Segment Open

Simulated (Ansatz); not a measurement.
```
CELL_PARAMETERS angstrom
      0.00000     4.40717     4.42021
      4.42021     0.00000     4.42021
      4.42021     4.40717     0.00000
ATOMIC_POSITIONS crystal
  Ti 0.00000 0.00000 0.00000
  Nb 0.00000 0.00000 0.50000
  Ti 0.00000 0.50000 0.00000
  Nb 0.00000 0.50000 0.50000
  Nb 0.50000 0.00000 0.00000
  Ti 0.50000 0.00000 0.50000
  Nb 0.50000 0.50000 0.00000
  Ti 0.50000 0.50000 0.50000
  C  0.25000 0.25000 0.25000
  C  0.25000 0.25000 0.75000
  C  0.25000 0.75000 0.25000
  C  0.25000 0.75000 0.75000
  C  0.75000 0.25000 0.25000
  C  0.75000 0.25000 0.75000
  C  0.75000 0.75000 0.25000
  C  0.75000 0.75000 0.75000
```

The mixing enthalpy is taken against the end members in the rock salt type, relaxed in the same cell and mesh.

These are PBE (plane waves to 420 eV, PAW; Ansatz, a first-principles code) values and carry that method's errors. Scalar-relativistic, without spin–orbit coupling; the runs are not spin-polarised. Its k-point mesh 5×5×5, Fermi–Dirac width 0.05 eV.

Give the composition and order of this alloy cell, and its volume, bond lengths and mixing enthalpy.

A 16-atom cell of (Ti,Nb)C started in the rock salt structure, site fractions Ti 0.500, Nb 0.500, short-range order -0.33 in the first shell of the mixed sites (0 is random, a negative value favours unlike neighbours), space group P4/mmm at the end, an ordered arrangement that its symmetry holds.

Segment Closed

Copy the listing above. Match every line exactly.

## EXERCISE RESULT
Simulated (Ansatz); not a measurement.
```
CELL_PARAMETERS angstrom
      0.00000     4.40717     4.42021
      4.42021     0.00000     4.42021
      4.42021     4.40717     0.00000
ATOMIC_POSITIONS crystal
  Ti 0.00000 0.00000 0.00000
  Nb 0.00000 0.00000 0.50000
  Ti 0.00000 0.50000 0.00000
  Nb 0.00000 0.50000 0.50000
  Nb 0.50000 0.00000 0.00000
  Ti 0.50000 0.00000 0.50000
  Nb 0.50000 0.50000 0.00000
  Ti 0.50000 0.50000 0.50000
  C  0.25000 0.25000 0.25000
  C  0.25000 0.25000 0.75000
  C  0.25000 0.75000 0.25000
  C  0.25000 0.75000 0.75000
  C  0.75000 0.25000 0.25000
  C  0.75000 0.25000 0.75000
  C  0.75000 0.75000 0.25000
  C  0.75000 0.75000 0.75000
```

The mixing enthalpy is taken against the end members in the rock salt type, relaxed in the same cell and mesh.

These are PBE (plane waves to 420 eV, PAW; Ansatz, a first-principles code) values and carry that method's errors. Scalar-relativistic, without spin–orbit coupling; the runs are not spin-polarised. Its k-point mesh 5×5×5, Fermi–Dirac width 0.05 eV.

Give the composition and order of this alloy cell, and its volume, bond lengths and mixing enthalpy.

A 16-atom cell of (Ti,Nb)C started in the rock salt structure, site fractions Ti 0.500, Nb 0.500, short-range order -0.33 in the first shell of the mixed sites (0 is random, a negative value favours unlike neighbours), space group P4/mmm at the end, an ordered arrangement that its symmetry holds.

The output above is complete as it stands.